[Work task]:
Print the first line of the records below and every line after it, up to and including the line with "With the program's". Print nothing else.

[Given records]:
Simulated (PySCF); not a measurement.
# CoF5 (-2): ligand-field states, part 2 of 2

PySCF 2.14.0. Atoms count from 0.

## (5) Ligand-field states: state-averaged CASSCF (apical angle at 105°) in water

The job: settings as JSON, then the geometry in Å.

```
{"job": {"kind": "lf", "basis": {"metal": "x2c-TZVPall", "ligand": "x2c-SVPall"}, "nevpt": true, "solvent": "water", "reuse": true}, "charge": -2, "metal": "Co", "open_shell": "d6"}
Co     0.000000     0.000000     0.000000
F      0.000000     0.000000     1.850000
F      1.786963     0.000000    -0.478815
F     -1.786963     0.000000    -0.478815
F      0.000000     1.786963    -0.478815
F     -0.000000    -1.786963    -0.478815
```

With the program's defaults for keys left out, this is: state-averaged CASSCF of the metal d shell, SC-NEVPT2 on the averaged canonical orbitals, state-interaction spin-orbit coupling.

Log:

[Exercise solution]:
Simulated (PySCF); not a measurement.
# CoF5 (-2): ligand-field states, part 2 of 2

PySCF 2.14.0. Atoms count from 0.

## (5) Ligand-field states: state-averaged CASSCF (apical angle at 105°) in water

The job: settings as JSON, then the geometry in Å.

```
{"job": {"kind": "lf", "basis": {"metal": "x2c-TZVPall", "ligand": "x2c-SVPall"}, "nevpt": true, "solvent": "water", "reuse": true}, "charge": -2, "metal": "Co", "open_shell": "d6"}
Co     0.000000     0.000000     0.000000
F      0.000000     0.000000     1.850000
F      1.786963     0.000000    -0.478815
F     -1.786963     0.000000    -0.478815
F      0.000000     1.786963    -0.478815
F     -0.000000    -1.786963    -0.478815
```

With the program's defaults for keys left out, this is: state-averaged CASSCF of the metal d shell, SC-NEVPT2 on the averaged canonical orbitals, state-interaction spin-orbit coupling.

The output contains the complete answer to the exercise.